§ **Data excerpts**
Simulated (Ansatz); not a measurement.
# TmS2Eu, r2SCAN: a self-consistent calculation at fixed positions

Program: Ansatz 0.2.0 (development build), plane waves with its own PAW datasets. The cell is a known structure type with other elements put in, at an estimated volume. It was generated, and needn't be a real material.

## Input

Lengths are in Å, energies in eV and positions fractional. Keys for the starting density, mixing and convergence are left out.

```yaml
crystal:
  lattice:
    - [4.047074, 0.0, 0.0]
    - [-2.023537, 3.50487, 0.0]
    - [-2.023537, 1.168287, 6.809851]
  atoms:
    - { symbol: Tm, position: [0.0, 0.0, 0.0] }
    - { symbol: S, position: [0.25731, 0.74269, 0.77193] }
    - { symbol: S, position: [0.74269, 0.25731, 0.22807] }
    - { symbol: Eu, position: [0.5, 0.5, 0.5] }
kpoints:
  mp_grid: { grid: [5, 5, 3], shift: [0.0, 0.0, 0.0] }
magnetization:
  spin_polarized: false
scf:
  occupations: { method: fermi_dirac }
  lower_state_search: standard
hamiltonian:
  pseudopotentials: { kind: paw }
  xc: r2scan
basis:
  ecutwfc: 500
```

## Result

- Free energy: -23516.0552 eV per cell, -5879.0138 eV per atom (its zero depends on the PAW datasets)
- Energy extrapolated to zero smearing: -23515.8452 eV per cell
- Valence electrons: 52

§ **Task item**
Going down from the first line of the entries above, restate each line word for word until the line holding "- Energy extrapolated" is done.

§ **Exercise result**
Simulated (Ansatz); not a measurement.
# TmS2Eu, r2SCAN: a self-consistent calculation at fixed positions

Program: Ansatz 0.2.0 (development build), plane waves with its own PAW datasets. The cell is a known structure type with other elements put in, at an estimated volume. It was generated, and needn't be a real material.

## Input

Lengths are in Å, energies in eV and positions fractional. Keys for the starting density, mixing and convergence are left out.

```yaml
crystal:
  lattice:
    - [4.047074, 0.0, 0.0]
    - [-2.023537, 3.50487, 0.0]
    - [-2.023537, 1.168287, 6.809851]
  atoms:
    - { symbol: Tm, position: [0.0, 0.0, 0.0] }
    - { symbol: S, position: [0.25731, 0.74269, 0.77193] }
    - { symbol: S, position: [0.74269, 0.25731, 0.22807] }
    - { symbol: Eu, position: [0.5, 0.5, 0.5] }
kpoints:
  mp_grid: { grid: [5, 5, 3], shift: [0.0, 0.0, 0.0] }
magnetization:
  spin_polarized: false
scf:
  occupations: { method: fermi_dirac }
  lower_state_search: standard
hamiltonian:
  pseudopotentials: { kind: paw }
  xc: r2scan
basis:
  ecutwfc: 500
```

## Result

- Free energy: -23516.0552 eV per cell, -5879.0138 eV per atom (its zero depends on the PAW datasets)
- Energy extrapolated to zero smearing: -23515.8452 eV per cell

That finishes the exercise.